◆ **Work order**:
Look at the entries below and restate word for word the lines from the first through the one that has "Level of theory: PBE".

◆ **Provided information**:
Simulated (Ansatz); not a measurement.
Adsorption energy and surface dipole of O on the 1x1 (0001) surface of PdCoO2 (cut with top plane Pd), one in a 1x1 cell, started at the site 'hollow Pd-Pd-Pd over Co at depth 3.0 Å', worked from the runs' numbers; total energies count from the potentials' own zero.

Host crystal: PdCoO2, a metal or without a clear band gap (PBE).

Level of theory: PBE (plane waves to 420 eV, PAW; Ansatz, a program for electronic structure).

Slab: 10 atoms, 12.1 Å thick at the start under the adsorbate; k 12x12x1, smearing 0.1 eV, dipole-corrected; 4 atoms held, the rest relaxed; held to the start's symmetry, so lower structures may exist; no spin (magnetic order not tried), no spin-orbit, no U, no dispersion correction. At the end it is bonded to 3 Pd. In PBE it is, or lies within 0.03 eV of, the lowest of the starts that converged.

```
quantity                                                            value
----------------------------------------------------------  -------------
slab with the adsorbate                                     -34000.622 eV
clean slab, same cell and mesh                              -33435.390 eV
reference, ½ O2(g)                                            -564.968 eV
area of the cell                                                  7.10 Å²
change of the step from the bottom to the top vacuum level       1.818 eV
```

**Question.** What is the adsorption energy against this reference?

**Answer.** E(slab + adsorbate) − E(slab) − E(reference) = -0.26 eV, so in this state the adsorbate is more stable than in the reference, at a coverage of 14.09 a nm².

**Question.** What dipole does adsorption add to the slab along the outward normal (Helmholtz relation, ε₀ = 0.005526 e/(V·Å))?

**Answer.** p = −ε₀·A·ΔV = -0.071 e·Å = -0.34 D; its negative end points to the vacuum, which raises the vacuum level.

◆ **Exercise solution**:
Simulated (Ansatz); not a measurement.
Adsorption energy and surface dipole of O on the 1x1 (0001) surface of PdCoO2 (cut with top plane Pd), one in a 1x1 cell, started at the site 'hollow Pd-Pd-Pd over Co at depth 3.0 Å', worked from the runs' numbers; total energies count from the potentials' own zero.

Host crystal: PdCoO2, a metal or without a clear band gap (PBE).

Level of theory: PBE (plane waves to 420 eV, PAW; Ansatz, a program for electronic structure).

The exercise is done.